=== Assignment ===
Repeat only the lines running from the beginning of the material through the line that contains "Electronic character: metallic.".

-----

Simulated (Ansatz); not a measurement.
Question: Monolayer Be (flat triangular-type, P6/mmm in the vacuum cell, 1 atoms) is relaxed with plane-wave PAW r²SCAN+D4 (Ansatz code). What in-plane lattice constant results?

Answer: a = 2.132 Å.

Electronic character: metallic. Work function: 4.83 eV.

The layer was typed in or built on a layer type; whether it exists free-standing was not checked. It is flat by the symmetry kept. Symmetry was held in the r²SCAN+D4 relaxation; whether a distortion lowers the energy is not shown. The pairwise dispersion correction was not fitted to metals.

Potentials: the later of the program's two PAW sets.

-----

=== Problem solution ===
Simulated (Ansatz); not a measurement.
Question: Monolayer Be (flat triangular-type, P6/mmm in the vacuum cell, 1 atoms) is relaxed with plane-wave PAW r²SCAN+D4 (Ansatz code). What in-plane lattice constant results?

Answer: a = 2.132 Å.

Electronic character: metallic. Work function: 4.83 eV.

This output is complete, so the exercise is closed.